- **Work order**
Of the entries below, return exactly those lines that fall between the one containing "- 1448, ΔH° (kJ): 1371.7" and the one containing "- 1448, ΔG° (kJ): 1546.4", the two end lines included.

Start of Recorded data

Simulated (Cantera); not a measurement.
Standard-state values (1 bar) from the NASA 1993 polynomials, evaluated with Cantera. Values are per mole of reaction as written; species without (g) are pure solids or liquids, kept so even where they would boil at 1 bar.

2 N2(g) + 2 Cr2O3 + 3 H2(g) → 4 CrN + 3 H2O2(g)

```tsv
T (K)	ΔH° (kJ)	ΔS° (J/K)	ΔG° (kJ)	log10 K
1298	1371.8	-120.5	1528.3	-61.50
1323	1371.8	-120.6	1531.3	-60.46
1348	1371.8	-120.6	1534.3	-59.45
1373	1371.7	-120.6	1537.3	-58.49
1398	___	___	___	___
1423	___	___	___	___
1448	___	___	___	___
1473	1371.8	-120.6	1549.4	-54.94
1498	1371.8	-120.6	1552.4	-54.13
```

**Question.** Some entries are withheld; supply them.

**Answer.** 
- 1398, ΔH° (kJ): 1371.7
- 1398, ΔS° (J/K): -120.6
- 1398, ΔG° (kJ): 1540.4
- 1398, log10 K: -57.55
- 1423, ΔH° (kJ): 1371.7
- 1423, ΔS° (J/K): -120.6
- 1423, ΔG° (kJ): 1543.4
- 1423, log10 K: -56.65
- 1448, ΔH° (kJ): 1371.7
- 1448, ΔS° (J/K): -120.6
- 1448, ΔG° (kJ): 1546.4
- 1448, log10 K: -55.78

End of Recorded data

- **Written solution**
- 1448, ΔH° (kJ): 1371.7
- 1448, ΔS° (J/K): -120.6
- 1448, ΔG° (kJ): 1546.4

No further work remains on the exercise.